★ ★ ★

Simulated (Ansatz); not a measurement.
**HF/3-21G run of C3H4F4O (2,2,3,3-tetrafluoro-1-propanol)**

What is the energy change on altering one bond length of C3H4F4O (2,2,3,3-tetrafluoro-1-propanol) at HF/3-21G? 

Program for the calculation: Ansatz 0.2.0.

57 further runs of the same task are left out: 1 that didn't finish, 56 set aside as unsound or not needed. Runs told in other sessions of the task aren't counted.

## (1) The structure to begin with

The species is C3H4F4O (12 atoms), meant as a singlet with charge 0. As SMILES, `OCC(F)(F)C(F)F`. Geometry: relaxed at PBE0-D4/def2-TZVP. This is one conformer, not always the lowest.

★ ★ ★

> **Brief**:
Set down the full listing once more, exactly as written.

> **Answer section**:
Simulated (Ansatz); not a measurement.
**HF/3-21G run of C3H4F4O (2,2,3,3-tetrafluoro-1-propanol)**

What is the energy change on altering one bond length of C3H4F4O (2,2,3,3-tetrafluoro-1-propanol) at HF/3-21G? 

Program for the calculation: Ansatz 0.2.0.

57 further runs of the same task are left out: 1 that didn't finish, 56 set aside as unsound or not needed. Runs told in other sessions of the task aren't counted.

## (1) The structure to begin with

The species is C3H4F4O (12 atoms), meant as a singlet with charge 0. As SMILES, `OCC(F)(F)C(F)F`. Geometry: relaxed at PBE0-D4/def2-TZVP. This is one conformer, not always the lowest.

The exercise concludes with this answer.